☆ ☆ ☆ ☆

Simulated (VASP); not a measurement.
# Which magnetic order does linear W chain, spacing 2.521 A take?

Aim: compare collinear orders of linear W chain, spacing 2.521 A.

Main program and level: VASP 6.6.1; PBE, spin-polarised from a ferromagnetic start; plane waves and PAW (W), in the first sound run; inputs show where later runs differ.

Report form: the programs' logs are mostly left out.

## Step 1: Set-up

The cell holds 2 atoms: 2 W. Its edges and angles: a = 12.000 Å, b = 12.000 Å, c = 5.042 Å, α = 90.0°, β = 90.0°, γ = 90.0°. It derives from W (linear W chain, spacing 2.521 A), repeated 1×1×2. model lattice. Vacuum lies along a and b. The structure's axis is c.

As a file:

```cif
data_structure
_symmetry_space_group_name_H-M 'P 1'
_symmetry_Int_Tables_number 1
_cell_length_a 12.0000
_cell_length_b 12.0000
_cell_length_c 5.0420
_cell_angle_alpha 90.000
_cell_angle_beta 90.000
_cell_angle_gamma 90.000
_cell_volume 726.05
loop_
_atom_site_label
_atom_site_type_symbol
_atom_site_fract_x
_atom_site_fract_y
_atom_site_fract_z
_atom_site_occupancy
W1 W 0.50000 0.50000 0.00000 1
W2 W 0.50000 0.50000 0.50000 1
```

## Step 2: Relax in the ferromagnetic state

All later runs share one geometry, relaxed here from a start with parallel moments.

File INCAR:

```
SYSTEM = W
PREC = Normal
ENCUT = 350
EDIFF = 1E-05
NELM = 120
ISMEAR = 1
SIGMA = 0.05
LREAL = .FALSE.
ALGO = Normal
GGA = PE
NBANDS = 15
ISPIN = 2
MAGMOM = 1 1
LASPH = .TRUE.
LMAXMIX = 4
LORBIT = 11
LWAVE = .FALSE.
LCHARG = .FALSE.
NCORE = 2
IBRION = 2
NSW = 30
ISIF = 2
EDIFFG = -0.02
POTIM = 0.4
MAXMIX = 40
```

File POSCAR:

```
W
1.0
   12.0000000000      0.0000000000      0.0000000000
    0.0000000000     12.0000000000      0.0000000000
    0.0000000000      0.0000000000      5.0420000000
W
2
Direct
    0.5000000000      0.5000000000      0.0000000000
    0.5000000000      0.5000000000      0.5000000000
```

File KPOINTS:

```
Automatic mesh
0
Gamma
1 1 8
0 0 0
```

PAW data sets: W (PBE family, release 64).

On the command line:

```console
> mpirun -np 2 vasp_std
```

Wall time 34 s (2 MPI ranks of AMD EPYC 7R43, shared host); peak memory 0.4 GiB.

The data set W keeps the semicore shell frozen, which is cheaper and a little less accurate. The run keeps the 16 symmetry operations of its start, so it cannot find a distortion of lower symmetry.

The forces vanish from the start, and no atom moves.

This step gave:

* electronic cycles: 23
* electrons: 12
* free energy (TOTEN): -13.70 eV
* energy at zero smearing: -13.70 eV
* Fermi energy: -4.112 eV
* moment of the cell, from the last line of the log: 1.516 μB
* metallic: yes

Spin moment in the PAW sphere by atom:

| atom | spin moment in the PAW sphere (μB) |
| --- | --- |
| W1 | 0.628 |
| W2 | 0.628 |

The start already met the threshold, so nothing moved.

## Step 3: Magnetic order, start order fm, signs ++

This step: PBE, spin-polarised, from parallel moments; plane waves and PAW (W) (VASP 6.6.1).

☆ ☆ ☆ ☆

• [WORK ORDER] Among the entries above, find the line with "PAW data sets: W (PBE family, release 64)." and the line with "## Step 3: Magnetic"; give again exactly these two lines and all lines between them.

• [PROBLEM SOLUTION]
PAW data sets: W (PBE family, release 64).

On the command line:

```console
> mpirun -np 2 vasp_std
```

Wall time 34 s (2 MPI ranks of AMD EPYC 7R43, shared host); peak memory 0.4 GiB.

The data set W keeps the semicore shell frozen, which is cheaper and a little less accurate. The run keeps the 16 symmetry operations of its start, so it cannot find a distortion of lower symmetry.

The forces vanish from the start, and no atom moves.

This step gave:

* electronic cycles: 23
* electrons: 12
* free energy (TOTEN): -13.70 eV
* energy at zero smearing: -13.70 eV
* Fermi energy: -4.112 eV
* moment of the cell, from the last line of the log: 1.516 μB
* metallic: yes

Spin moment in the PAW sphere by atom:

| atom | spin moment in the PAW sphere (μB) |
| --- | --- |
| W1 | 0.628 |
| W2 | 0.628 |

The start already met the threshold, so nothing moved.

## Step 3: Magnetic order, start order fm, signs ++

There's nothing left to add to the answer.